> [Action item] Here the job is to return only the lines of the material, exactly, from the first one to the line with "gap on the k mesh at the Fermi level (eV): 0.91;".

--- START ---

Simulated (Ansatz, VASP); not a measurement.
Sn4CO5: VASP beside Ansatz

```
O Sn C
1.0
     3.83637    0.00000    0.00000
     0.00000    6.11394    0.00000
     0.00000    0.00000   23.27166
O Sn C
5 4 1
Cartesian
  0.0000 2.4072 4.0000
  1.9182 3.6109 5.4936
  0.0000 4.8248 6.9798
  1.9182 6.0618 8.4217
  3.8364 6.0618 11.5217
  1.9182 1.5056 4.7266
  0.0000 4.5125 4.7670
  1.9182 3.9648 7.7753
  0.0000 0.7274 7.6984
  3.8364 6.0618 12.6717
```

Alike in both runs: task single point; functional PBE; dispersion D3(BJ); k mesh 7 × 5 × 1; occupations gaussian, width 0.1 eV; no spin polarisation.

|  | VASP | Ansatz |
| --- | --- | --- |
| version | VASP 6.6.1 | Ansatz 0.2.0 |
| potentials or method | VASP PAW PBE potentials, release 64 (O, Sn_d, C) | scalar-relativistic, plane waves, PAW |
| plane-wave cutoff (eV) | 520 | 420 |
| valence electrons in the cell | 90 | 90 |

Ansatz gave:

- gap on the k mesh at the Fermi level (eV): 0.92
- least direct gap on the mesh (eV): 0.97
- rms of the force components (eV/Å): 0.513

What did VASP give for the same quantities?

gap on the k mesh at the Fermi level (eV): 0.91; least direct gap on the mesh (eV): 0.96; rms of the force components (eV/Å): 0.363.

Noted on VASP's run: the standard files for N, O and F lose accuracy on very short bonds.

--- END ---

> [Written response]
Simulated (Ansatz, VASP); not a measurement.
Sn4CO5: VASP beside Ansatz

```
O Sn C
1.0
     3.83637    0.00000    0.00000
     0.00000    6.11394    0.00000
     0.00000    0.00000   23.27166
O Sn C
5 4 1
Cartesian
  0.0000 2.4072 4.0000
  1.9182 3.6109 5.4936
  0.0000 4.8248 6.9798
  1.9182 6.0618 8.4217
  3.8364 6.0618 11.5217
  1.9182 1.5056 4.7266
  0.0000 4.5125 4.7670
  1.9182 3.9648 7.7753
  0.0000 0.7274 7.6984
  3.8364 6.0618 12.6717
```

Alike in both runs: task single point; functional PBE; dispersion D3(BJ); k mesh 7 × 5 × 1; occupations gaussian, width 0.1 eV; no spin polarisation.

|  | VASP | Ansatz |
| --- | --- | --- |
| version | VASP 6.6.1 | Ansatz 0.2.0 |
| potentials or method | VASP PAW PBE potentials, release 64 (O, Sn_d, C) | scalar-relativistic, plane waves, PAW |
| plane-wave cutoff (eV) | 520 | 420 |
| valence electrons in the cell | 90 | 90 |

Ansatz gave:

- gap on the k mesh at the Fermi level (eV): 0.92
- least direct gap on the mesh (eV): 0.97
- rms of the force components (eV/Å): 0.513

What did VASP give for the same quantities?

gap on the k mesh at the Fermi level (eV): 0.91; least direct gap on the mesh (eV): 0.96; rms of the force components (eV/Å): 0.363.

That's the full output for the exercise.